=== Work task ===
Repeat exactly, please, the lines that begin at the start of the listing and end at the line holding "### Step 4. Another rough relaxation".

▬▬▬▬▬▬
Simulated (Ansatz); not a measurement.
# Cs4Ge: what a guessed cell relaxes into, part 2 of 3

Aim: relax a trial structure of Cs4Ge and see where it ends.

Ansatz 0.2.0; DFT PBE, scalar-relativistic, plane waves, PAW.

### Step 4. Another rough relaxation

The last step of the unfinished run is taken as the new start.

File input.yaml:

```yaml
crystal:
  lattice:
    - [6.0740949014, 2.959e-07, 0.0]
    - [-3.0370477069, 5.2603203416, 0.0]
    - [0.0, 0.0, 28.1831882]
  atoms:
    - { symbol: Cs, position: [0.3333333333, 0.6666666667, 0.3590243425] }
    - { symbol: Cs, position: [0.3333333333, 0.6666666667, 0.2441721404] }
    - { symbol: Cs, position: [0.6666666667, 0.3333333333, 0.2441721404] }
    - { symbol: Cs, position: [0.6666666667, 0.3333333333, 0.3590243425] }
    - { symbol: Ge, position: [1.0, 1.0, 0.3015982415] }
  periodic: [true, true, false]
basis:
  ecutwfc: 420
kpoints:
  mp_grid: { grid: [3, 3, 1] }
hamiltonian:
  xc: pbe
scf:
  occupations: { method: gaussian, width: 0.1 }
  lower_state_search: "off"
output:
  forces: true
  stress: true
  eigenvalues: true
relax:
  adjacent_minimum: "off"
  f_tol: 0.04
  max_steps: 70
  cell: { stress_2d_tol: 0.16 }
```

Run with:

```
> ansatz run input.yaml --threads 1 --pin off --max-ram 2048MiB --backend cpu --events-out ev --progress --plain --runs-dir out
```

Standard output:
▬▬▬▬▬▬

=== Task response ===
Simulated (Ansatz); not a measurement.
# Cs4Ge: what a guessed cell relaxes into, part 2 of 3

Aim: relax a trial structure of Cs4Ge and see where it ends.

Ansatz 0.2.0; DFT PBE, scalar-relativistic, plane waves, PAW.

### Step 4. Another rough relaxation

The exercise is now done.